DATA FOR ANALYSIS:
# # # #

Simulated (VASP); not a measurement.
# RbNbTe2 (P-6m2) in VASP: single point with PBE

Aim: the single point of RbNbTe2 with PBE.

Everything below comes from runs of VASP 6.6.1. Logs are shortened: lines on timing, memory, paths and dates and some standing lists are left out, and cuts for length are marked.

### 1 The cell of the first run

# # # #

WORK INSTRUCTION: Copy every line above exactly.

EXERCISE OUTPUT:
Simulated (VASP); not a measurement.
# RbNbTe2 (P-6m2) in VASP: single point with PBE

Aim: the single point of RbNbTe2 with PBE.

Everything below comes from runs of VASP 6.6.1. Logs are shortened: lines on timing, memory, paths and dates and some standing lists are left out, and cuts for length are marked.

### 1 The cell of the first run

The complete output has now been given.